===== Extracted material
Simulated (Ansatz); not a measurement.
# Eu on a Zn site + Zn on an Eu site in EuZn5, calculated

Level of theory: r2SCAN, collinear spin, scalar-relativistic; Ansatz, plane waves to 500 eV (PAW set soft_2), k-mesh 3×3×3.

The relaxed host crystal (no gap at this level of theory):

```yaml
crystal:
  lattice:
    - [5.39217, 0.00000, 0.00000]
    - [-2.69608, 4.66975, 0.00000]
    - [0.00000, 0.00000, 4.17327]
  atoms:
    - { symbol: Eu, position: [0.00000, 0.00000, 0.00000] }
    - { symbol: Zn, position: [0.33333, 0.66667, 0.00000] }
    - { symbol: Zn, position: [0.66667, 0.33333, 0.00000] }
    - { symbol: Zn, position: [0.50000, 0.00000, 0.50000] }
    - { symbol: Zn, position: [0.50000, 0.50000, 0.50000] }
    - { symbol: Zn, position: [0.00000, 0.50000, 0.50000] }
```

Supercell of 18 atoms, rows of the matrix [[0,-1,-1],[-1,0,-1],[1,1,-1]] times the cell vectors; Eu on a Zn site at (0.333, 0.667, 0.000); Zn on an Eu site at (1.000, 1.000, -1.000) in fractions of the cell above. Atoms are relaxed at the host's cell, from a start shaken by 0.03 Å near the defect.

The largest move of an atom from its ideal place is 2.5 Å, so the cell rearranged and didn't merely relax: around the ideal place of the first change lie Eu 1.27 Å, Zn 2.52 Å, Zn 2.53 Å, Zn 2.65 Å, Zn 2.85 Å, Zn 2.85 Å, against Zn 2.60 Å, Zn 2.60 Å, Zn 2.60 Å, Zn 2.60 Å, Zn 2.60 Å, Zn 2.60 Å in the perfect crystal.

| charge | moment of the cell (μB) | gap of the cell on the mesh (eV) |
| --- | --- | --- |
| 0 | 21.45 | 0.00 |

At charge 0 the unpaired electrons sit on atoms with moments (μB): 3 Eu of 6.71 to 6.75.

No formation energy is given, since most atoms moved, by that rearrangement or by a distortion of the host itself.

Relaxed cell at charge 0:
==========

Assignment -> Looking at the data above, write out exactly the lines that start at the one containing "mesh (eV) |" and end at the one containing "No formation energy"; include both and nothing beyond.

Your solution ->
| charge | moment of the cell (μB) | gap of the cell on the mesh (eV) |
| --- | --- | --- |
| 0 | 21.45 | 0.00 |

At charge 0 the unpaired electrons sit on atoms with moments (μB): 3 Eu of 6.71 to 6.75.

No formation energy is given, since most atoms moved, by that rearrangement or by a distortion of the host itself.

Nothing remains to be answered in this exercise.